REQUIREMENT:
Copy every record that appears below, exactly as it stands.

=== DATASET ===

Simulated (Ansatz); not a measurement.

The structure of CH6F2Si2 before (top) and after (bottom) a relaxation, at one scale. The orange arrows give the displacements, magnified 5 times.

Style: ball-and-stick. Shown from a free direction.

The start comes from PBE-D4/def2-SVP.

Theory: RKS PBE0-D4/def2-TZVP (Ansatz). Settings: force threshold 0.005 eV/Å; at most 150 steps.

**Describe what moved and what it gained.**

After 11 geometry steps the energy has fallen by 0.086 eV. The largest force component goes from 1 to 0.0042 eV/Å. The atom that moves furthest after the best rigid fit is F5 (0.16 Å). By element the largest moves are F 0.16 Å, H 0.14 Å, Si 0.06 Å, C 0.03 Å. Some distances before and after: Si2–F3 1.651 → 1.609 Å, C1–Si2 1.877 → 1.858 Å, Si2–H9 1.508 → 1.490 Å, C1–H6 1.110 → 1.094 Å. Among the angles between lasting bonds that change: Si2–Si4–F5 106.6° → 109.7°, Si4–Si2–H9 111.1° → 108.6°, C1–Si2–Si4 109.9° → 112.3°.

===

RESPONSE BOX:
Simulated (Ansatz); not a measurement.

The structure of CH6F2Si2 before (top) and after (bottom) a relaxation, at one scale. The orange arrows give the displacements, magnified 5 times.

Style: ball-and-stick. Shown from a free direction.

The start comes from PBE-D4/def2-SVP.

Theory: RKS PBE0-D4/def2-TZVP (Ansatz). Settings: force threshold 0.005 eV/Å; at most 150 steps.

**Describe what moved and what it gained.**

After 11 geometry steps the energy has fallen by 0.086 eV. The largest force component goes from 1 to 0.0042 eV/Å. The atom that moves furthest after the best rigid fit is F5 (0.16 Å). By element the largest moves are F 0.16 Å, H 0.14 Å, Si 0.06 Å, C 0.03 Å. Some distances before and after: Si2–F3 1.651 → 1.609 Å, C1–Si2 1.877 → 1.858 Å, Si2–H9 1.508 → 1.490 Å, C1–H6 1.110 → 1.094 Å. Among the angles between lasting bonds that change: Si2–Si4–F5 106.6° → 109.7°, Si4–Si2–H9 111.1° → 108.6°, C1–Si2–Si4 109.9° → 112.3°.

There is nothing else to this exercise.